▶ [Work item]
Could you reproduce, from the records below, everything from the line with "15.9 | -13.2 |" down to the line with "5.16 | 7.72 |", keeping both of those lines and changing nothing?

START Data for review

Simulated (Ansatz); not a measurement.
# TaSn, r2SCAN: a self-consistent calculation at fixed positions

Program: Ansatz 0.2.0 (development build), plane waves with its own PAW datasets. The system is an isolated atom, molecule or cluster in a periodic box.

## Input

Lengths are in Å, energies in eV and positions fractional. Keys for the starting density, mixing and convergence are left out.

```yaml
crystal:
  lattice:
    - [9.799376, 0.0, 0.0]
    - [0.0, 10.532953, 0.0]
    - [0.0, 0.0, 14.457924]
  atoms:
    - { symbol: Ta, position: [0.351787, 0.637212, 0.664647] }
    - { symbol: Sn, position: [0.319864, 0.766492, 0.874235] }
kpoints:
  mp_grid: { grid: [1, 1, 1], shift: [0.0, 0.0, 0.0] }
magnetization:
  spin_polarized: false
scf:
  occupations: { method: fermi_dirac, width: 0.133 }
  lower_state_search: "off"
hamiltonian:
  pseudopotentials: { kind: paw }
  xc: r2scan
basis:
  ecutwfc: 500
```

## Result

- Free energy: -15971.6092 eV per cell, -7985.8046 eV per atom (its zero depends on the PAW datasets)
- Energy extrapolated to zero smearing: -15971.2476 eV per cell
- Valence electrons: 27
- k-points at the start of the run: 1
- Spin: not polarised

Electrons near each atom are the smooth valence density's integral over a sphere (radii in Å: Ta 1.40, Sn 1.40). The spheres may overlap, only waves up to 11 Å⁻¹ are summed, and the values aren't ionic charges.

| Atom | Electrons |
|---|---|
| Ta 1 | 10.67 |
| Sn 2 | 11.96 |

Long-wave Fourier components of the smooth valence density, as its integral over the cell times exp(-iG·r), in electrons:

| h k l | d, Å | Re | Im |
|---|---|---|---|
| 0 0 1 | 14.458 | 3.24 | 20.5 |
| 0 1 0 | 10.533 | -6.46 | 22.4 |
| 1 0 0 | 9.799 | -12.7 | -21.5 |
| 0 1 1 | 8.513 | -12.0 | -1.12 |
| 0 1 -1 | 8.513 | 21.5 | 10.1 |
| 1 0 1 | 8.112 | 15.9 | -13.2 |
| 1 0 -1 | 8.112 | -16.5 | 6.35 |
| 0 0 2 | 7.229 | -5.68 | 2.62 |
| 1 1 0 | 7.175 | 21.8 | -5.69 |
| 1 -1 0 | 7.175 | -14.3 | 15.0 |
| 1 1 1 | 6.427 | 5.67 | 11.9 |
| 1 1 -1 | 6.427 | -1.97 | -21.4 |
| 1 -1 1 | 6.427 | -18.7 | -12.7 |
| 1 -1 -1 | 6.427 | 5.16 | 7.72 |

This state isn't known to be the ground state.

END Data for review

▶ [Response area]
| 1 0 1 | 8.112 | 15.9 | -13.2 |
| 1 0 -1 | 8.112 | -16.5 | 6.35 |
| 0 0 2 | 7.229 | -5.68 | 2.62 |
| 1 1 0 | 7.175 | 21.8 | -5.69 |
| 1 -1 0 | 7.175 | -14.3 | 15.0 |
| 1 1 1 | 6.427 | 5.67 | 11.9 |
| 1 1 -1 | 6.427 | -1.97 | -21.4 |
| 1 -1 1 | 6.427 | -18.7 | -12.7 |
| 1 -1 -1 | 6.427 | 5.16 | 7.72 |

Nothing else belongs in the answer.